(Information shown begins)

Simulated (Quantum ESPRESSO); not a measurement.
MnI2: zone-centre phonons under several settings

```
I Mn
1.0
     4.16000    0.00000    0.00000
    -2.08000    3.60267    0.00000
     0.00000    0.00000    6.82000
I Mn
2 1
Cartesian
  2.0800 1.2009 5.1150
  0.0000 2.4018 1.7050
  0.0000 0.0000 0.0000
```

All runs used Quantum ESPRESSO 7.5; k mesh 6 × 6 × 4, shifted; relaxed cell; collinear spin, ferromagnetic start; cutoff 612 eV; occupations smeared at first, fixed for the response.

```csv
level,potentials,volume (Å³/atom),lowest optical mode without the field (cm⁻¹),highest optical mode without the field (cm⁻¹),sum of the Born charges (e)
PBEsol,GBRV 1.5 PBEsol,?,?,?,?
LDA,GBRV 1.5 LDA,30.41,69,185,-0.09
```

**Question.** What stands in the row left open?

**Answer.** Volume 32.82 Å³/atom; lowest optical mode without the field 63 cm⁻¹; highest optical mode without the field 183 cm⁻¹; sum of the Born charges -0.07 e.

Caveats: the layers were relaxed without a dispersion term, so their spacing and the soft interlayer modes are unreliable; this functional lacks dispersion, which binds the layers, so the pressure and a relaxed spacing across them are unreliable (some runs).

(Information shown ends)

*Assigned task:* Give the records above again, word for word.

*Exercise result:*
Simulated (Quantum ESPRESSO); not a measurement.
MnI2: zone-centre phonons under several settings

```
I Mn
1.0
     4.16000    0.00000    0.00000
    -2.08000    3.60267    0.00000
     0.00000    0.00000    6.82000
I Mn
2 1
Cartesian
  2.0800 1.2009 5.1150
  0.0000 2.4018 1.7050
  0.0000 0.0000 0.0000
```

All runs used Quantum ESPRESSO 7.5; k mesh 6 × 6 × 4, shifted; relaxed cell; collinear spin, ferromagnetic start; cutoff 612 eV; occupations smeared at first, fixed for the response.

```csv
level,potentials,volume (Å³/atom),lowest optical mode without the field (cm⁻¹),highest optical mode without the field (cm⁻¹),sum of the Born charges (e)
PBEsol,GBRV 1.5 PBEsol,?,?,?,?
LDA,GBRV 1.5 LDA,30.41,69,185,-0.09
```

**Question.** What stands in the row left open?

**Answer.** Volume 32.82 Å³/atom; lowest optical mode without the field 63 cm⁻¹; highest optical mode without the field 183 cm⁻¹; sum of the Born charges -0.07 e.

Caveats: the layers were relaxed without a dispersion term, so their spacing and the soft interlayer modes are unreliable; this functional lacks dispersion, which binds the layers, so the pressure and a relaxed spacing across them are unreliable (some runs).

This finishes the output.